Work order: Beginning with the line that contains "and NMR shifts**" in the material below, print each line exactly until the line that contains "The driver reads" has been printed, then stop.

Data extracts:
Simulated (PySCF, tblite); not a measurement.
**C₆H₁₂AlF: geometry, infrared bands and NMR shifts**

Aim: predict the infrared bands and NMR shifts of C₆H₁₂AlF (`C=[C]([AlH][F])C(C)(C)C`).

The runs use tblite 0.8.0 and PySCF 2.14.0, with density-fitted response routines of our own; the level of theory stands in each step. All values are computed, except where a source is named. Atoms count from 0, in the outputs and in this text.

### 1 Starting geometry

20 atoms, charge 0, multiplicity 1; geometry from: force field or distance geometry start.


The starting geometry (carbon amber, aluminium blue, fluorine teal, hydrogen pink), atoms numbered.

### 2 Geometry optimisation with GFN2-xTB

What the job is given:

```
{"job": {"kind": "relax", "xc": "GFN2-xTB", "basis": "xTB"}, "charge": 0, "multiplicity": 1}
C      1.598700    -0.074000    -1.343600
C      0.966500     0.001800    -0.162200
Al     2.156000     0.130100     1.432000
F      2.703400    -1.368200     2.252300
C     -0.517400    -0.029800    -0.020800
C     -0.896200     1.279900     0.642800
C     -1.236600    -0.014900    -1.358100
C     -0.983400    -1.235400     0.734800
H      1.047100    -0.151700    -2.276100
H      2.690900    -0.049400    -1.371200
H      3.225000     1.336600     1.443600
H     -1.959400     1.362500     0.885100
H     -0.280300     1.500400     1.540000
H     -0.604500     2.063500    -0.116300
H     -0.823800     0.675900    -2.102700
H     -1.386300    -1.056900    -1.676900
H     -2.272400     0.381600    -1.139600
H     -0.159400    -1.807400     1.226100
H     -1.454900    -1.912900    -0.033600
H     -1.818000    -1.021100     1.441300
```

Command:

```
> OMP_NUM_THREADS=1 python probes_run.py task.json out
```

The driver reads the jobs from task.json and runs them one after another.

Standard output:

Response box:
**C₆H₁₂AlF: geometry, infrared bands and NMR shifts**

Aim: predict the infrared bands and NMR shifts of C₆H₁₂AlF (`C=[C]([AlH][F])C(C)(C)C`).

The runs use tblite 0.8.0 and PySCF 2.14.0, with density-fitted response routines of our own; the level of theory stands in each step. All values are computed, except where a source is named. Atoms count from 0, in the outputs and in this text.

### 1 Starting geometry

20 atoms, charge 0, multiplicity 1; geometry from: force field or distance geometry start.


The starting geometry (carbon amber, aluminium blue, fluorine teal, hydrogen pink), atoms numbered.

### 2 Geometry optimisation with GFN2-xTB

What the job is given:

```
{"job": {"kind": "relax", "xc": "GFN2-xTB", "basis": "xTB"}, "charge": 0, "multiplicity": 1}
C      1.598700    -0.074000    -1.343600
C      0.966500     0.001800    -0.162200
Al     2.156000     0.130100     1.432000
F      2.703400    -1.368200     2.252300
C     -0.517400    -0.029800    -0.020800
C     -0.896200     1.279900     0.642800
C     -1.236600    -0.014900    -1.358100
C     -0.983400    -1.235400     0.734800
H      1.047100    -0.151700    -2.276100
H      2.690900    -0.049400    -1.371200
H      3.225000     1.336600     1.443600
H     -1.959400     1.362500     0.885100
H     -0.280300     1.500400     1.540000
H     -0.604500     2.063500    -0.116300
H     -0.823800     0.675900    -2.102700
H     -1.386300    -1.056900    -1.676900
H     -2.272400     0.381600    -1.139600
H     -0.159400    -1.807400     1.226100
H     -1.454900    -1.912900    -0.033600
H     -1.818000    -1.021100     1.441300
```

Command:

```
> OMP_NUM_THREADS=1 python probes_run.py task.json out
```

The driver reads the jobs from task.json and runs them one after another.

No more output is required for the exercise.